=== Begin Enclosure ===

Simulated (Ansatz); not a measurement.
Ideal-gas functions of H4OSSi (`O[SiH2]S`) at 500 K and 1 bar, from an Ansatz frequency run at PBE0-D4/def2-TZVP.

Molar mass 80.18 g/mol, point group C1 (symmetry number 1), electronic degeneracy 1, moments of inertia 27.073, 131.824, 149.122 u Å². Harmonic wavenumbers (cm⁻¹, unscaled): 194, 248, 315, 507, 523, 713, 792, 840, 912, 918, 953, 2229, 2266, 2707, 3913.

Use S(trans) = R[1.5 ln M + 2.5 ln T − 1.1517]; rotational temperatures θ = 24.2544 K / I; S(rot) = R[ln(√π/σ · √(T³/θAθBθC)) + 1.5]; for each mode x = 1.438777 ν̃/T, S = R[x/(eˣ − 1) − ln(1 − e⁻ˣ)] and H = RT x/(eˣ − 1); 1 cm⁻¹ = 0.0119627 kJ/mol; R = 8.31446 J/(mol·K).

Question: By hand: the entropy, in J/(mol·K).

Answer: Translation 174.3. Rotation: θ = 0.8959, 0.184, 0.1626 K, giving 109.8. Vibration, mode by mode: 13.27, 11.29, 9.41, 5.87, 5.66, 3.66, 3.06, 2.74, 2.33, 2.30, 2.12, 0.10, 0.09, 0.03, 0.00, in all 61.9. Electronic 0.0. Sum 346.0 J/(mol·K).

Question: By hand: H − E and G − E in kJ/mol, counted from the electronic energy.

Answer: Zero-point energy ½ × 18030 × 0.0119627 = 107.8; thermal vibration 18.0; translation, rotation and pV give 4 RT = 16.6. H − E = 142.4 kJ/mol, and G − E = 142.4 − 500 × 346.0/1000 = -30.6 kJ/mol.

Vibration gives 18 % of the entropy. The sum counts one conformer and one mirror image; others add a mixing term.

=== End Enclosure ===

- [Work task]:
At the first line of the material above, start reproducing each line exactly, and end with the line that holds "Question: By hand: the entropy, in J/(mol·K).", adding nothing.

- [Answer area]:
Simulated (Ansatz); not a measurement.
Ideal-gas functions of H4OSSi (`O[SiH2]S`) at 500 K and 1 bar, from an Ansatz frequency run at PBE0-D4/def2-TZVP.

Molar mass 80.18 g/mol, point group C1 (symmetry number 1), electronic degeneracy 1, moments of inertia 27.073, 131.824, 149.122 u Å². Harmonic wavenumbers (cm⁻¹, unscaled): 194, 248, 315, 507, 523, 713, 792, 840, 912, 918, 953, 2229, 2266, 2707, 3913.

Use S(trans) = R[1.5 ln M + 2.5 ln T − 1.1517]; rotational temperatures θ = 24.2544 K / I; S(rot) = R[ln(√π/σ · √(T³/θAθBθC)) + 1.5]; for each mode x = 1.438777 ν̃/T, S = R[x/(eˣ − 1) − ln(1 − e⁻ˣ)] and H = RT x/(eˣ − 1); 1 cm⁻¹ = 0.0119627 kJ/mol; R = 8.31446 J/(mol·K).

Question: By hand: the entropy, in J/(mol·K).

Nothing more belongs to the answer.